───── Data extracts

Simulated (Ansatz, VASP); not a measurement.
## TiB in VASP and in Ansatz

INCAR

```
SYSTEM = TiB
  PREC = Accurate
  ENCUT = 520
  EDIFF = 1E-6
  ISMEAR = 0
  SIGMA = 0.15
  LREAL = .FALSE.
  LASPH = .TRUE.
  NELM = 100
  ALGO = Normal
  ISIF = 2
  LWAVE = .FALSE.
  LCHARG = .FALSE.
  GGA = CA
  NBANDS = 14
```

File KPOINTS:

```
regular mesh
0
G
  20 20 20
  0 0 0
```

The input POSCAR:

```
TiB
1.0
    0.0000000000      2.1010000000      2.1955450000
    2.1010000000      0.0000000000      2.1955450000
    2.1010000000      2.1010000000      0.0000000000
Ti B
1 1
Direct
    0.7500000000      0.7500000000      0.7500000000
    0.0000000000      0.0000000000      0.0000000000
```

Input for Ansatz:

──────────

**Work request**
Return every entry exactly as given.

**Task solution**
Simulated (Ansatz, VASP); not a measurement.
## TiB in VASP and in Ansatz

INCAR

```
SYSTEM = TiB
  PREC = Accurate
  ENCUT = 520
  EDIFF = 1E-6
  ISMEAR = 0
  SIGMA = 0.15
  LREAL = .FALSE.
  LASPH = .TRUE.
  NELM = 100
  ALGO = Normal
  ISIF = 2
  LWAVE = .FALSE.
  LCHARG = .FALSE.
  GGA = CA
  NBANDS = 14
```

File KPOINTS:

```
regular mesh
0
G
  20 20 20
  0 0 0
```

The input POSCAR:

```
TiB
1.0
    0.0000000000      2.1010000000      2.1955450000
    2.1010000000      0.0000000000      2.1955450000
    2.1010000000      2.1010000000      0.0000000000
Ti B
1 1
Direct
    0.7500000000      0.7500000000      0.7500000000
    0.0000000000      0.0000000000      0.0000000000
```

Input for Ansatz:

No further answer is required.